· · · · · · ·
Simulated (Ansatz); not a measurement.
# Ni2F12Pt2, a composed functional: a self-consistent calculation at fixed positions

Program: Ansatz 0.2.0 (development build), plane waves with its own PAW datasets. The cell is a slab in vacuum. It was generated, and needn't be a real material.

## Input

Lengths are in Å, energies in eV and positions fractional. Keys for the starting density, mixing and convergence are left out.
· · · · · · ·

WORK TASK: What is needed is an exact transcription of all the data.

EXERCISE OUTPUT:
Simulated (Ansatz); not a measurement.
# Ni2F12Pt2, a composed functional: a self-consistent calculation at fixed positions

Program: Ansatz 0.2.0 (development build), plane waves with its own PAW datasets. The cell is a slab in vacuum. It was generated, and needn't be a real material.

## Input

Lengths are in Å, energies in eV and positions fractional. Keys for the starting density, mixing and convergence are left out.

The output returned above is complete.